__REQUIRED ACTION__:
Starting with the first line, output the data exactly through to the end.

__DATA UNDER STUDY__:
- - - - -

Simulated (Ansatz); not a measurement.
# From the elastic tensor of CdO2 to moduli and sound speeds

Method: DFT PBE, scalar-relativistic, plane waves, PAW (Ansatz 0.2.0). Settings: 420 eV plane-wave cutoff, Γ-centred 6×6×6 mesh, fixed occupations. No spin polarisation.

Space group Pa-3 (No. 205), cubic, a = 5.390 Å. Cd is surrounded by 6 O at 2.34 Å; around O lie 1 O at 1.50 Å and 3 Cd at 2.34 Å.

- - - - -

__EXERCISE RESPONSE__:
Simulated (Ansatz); not a measurement.
# From the elastic tensor of CdO2 to moduli and sound speeds

Method: DFT PBE, scalar-relativistic, plane waves, PAW (Ansatz 0.2.0). Settings: 420 eV plane-wave cutoff, Γ-centred 6×6×6 mesh, fixed occupations. No spin polarisation.

Space group Pa-3 (No. 205), cubic, a = 5.390 Å. Cd is surrounded by 6 O at 2.34 Å; around O lie 1 O at 1.50 Å and 3 Cd at 2.34 Å.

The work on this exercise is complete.